Start of Block

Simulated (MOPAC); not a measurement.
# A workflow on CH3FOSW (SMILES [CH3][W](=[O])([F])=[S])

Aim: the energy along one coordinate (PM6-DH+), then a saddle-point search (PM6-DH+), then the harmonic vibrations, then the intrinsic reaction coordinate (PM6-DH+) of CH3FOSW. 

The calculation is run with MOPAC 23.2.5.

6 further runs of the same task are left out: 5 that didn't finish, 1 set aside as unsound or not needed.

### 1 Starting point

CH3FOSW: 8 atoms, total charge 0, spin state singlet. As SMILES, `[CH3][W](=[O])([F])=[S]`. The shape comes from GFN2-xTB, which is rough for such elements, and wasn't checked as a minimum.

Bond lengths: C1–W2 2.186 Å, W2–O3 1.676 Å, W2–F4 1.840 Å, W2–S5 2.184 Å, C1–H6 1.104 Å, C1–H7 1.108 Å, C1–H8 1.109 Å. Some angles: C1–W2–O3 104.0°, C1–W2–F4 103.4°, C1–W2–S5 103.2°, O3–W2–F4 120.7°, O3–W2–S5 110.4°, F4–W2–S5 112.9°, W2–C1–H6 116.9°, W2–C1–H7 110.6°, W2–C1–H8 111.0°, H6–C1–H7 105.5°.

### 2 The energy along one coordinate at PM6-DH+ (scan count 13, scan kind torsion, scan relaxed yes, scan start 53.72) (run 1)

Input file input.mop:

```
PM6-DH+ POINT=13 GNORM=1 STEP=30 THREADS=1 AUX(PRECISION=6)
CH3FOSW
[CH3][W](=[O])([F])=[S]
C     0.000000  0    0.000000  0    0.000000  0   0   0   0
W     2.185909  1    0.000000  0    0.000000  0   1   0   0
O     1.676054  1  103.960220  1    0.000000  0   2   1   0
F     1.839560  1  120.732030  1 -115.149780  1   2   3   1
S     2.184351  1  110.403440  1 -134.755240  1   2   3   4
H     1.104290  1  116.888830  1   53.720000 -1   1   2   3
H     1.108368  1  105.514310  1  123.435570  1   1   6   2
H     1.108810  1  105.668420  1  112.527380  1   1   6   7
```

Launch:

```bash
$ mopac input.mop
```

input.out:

End of Block

_Required action_
In the entries above, please find the line with "# A workflow" and the line with "### 1 Starting point", then write out exactly those two lines and every line between them, and nothing more.

_Exercise response_
# A workflow on CH3FOSW (SMILES [CH3][W](=[O])([F])=[S])

Aim: the energy along one coordinate (PM6-DH+), then a saddle-point search (PM6-DH+), then the harmonic vibrations, then the intrinsic reaction coordinate (PM6-DH+) of CH3FOSW. 

The calculation is run with MOPAC 23.2.5.

6 further runs of the same task are left out: 5 that didn't finish, 1 set aside as unsound or not needed.

### 1 Starting point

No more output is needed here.